..............................

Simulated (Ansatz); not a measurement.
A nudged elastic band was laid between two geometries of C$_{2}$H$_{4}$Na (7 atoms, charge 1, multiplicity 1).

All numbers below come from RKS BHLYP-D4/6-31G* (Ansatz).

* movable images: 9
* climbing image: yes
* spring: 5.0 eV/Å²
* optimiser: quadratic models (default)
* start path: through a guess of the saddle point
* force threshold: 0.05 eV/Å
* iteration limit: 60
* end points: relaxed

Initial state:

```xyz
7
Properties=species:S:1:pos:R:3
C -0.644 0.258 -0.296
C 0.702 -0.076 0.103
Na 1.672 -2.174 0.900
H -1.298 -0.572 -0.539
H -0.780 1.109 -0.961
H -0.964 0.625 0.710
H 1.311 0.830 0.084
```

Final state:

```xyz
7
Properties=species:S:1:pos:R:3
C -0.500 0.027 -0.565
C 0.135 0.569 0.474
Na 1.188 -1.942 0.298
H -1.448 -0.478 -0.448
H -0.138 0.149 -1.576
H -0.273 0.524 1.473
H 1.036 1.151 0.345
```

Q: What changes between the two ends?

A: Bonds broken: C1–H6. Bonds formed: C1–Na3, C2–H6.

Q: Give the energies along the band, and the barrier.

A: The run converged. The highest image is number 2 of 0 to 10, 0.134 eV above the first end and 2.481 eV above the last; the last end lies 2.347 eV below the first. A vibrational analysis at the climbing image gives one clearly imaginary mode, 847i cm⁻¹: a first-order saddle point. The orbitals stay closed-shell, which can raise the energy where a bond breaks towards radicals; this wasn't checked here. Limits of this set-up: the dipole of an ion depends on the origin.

..............................

Assigned task: Look above for the line with "end points: relaxed" and the line with "Q: Give the"; transcribe both and all lines in between, exactly, and nothing else.

Answer box:
* end points: relaxed

Initial state:

```xyz
7
Properties=species:S:1:pos:R:3
C -0.644 0.258 -0.296
C 0.702 -0.076 0.103
Na 1.672 -2.174 0.900
H -1.298 -0.572 -0.539
H -0.780 1.109 -0.961
H -0.964 0.625 0.710
H 1.311 0.830 0.084
```

Final state:

```xyz
7
Properties=species:S:1:pos:R:3
C -0.500 0.027 -0.565
C 0.135 0.569 0.474
Na 1.188 -1.942 0.298
H -1.448 -0.478 -0.448
H -0.138 0.149 -1.576
H -0.273 0.524 1.473
H 1.036 1.151 0.345
```

Q: What changes between the two ends?

A: Bonds broken: C1–H6. Bonds formed: C1–Na3, C2–H6.

Q: Give the energies along the band, and the barrier.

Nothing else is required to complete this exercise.